**Work item**
Word for word, reproduce every line of the data below.

**Available data**
- Opening Delimiter -

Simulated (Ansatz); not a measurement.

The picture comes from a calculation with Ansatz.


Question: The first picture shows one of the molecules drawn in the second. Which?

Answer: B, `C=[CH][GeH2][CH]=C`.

- Closing Delimiter -

**Task output**
Simulated (Ansatz); not a measurement.

The picture comes from a calculation with Ansatz.


Question: The first picture shows one of the molecules drawn in the second. Which?

Answer: B, `C=[CH][GeH2][CH]=C`.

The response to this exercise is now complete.